......
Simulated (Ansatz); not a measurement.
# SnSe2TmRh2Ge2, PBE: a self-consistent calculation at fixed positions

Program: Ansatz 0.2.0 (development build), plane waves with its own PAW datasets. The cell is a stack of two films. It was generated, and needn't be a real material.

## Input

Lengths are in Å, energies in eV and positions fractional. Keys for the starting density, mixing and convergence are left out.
......

Exactly as they appear, restate all of the entries.

_Expected answer_.
Simulated (Ansatz); not a measurement.
# SnSe2TmRh2Ge2, PBE: a self-consistent calculation at fixed positions

Program: Ansatz 0.2.0 (development build), plane waves with its own PAW datasets. The cell is a stack of two films. It was generated, and needn't be a real material.

## Input

Lengths are in Å, energies in eV and positions fractional. Keys for the starting density, mixing and convergence are left out.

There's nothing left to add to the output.